_ACTIVITY_: What is needed is an exact copy of the data that follows.

_GIVEN ENTRIES_:
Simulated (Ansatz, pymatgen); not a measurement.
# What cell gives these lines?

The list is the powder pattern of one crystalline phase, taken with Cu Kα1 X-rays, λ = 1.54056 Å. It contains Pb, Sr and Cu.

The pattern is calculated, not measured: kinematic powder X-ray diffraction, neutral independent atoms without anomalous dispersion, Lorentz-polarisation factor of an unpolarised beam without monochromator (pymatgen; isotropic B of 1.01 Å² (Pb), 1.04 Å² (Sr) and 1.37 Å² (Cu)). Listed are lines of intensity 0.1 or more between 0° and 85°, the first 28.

_TASK OUTPUT_:
Simulated (Ansatz, pymatgen); not a measurement.
# What cell gives these lines?

The list is the powder pattern of one crystalline phase, taken with Cu Kα1 X-rays, λ = 1.54056 Å. It contains Pb, Sr and Cu.

The pattern is calculated, not measured: kinematic powder X-ray diffraction, neutral independent atoms without anomalous dispersion, Lorentz-polarisation factor of an unpolarised beam without monochromator (pymatgen; isotropic B of 1.01 Å² (Pb), 1.04 Å² (Sr) and 1.37 Å² (Cu)). Listed are lines of intensity 0.1 or more between 0° and 85°, the first 28.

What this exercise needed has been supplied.